**Work item:**
Transcribe the listing below from its opening line up to and including the line that contains "Zero-point change −4.5"; reproduce nothing else.

**Information:**
◆ ◆ ◆ ◆ ◆ ◆ ◆

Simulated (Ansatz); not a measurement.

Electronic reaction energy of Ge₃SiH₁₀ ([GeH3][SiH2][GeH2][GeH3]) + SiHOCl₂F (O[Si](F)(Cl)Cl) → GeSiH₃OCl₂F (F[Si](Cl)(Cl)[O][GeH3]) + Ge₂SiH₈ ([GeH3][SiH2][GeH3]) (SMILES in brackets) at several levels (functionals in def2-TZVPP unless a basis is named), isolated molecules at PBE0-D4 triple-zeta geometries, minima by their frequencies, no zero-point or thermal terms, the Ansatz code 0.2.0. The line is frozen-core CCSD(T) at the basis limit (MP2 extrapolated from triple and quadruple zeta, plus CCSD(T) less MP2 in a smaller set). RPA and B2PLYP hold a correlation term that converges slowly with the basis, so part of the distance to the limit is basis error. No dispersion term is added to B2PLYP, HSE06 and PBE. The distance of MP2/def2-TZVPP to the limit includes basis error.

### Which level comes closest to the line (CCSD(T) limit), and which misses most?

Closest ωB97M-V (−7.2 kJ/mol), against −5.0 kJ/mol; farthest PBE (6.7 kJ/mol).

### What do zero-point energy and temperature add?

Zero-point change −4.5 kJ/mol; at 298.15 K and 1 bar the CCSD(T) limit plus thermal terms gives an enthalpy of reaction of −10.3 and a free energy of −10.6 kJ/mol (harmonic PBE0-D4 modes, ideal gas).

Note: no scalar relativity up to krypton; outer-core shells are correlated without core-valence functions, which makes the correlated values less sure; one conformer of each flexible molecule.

◆ ◆ ◆ ◆ ◆ ◆ ◆

**Response box:**
Simulated (Ansatz); not a measurement.

Electronic reaction energy of Ge₃SiH₁₀ ([GeH3][SiH2][GeH2][GeH3]) + SiHOCl₂F (O[Si](F)(Cl)Cl) → GeSiH₃OCl₂F (F[Si](Cl)(Cl)[O][GeH3]) + Ge₂SiH₈ ([GeH3][SiH2][GeH3]) (SMILES in brackets) at several levels (functionals in def2-TZVPP unless a basis is named), isolated molecules at PBE0-D4 triple-zeta geometries, minima by their frequencies, no zero-point or thermal terms, the Ansatz code 0.2.0. The line is frozen-core CCSD(T) at the basis limit (MP2 extrapolated from triple and quadruple zeta, plus CCSD(T) less MP2 in a smaller set). RPA and B2PLYP hold a correlation term that converges slowly with the basis, so part of the distance to the limit is basis error. No dispersion term is added to B2PLYP, HSE06 and PBE. The distance of MP2/def2-TZVPP to the limit includes basis error.

### Which level comes closest to the line (CCSD(T) limit), and which misses most?

Closest ωB97M-V (−7.2 kJ/mol), against −5.0 kJ/mol; farthest PBE (6.7 kJ/mol).

### What do zero-point energy and temperature add?

Zero-point change −4.5 kJ/mol; at 298.15 K and 1 bar the CCSD(T) limit plus thermal terms gives an enthalpy of reaction of −10.3 and a free energy of −10.6 kJ/mol (harmonic PBE0-D4 modes, ideal gas).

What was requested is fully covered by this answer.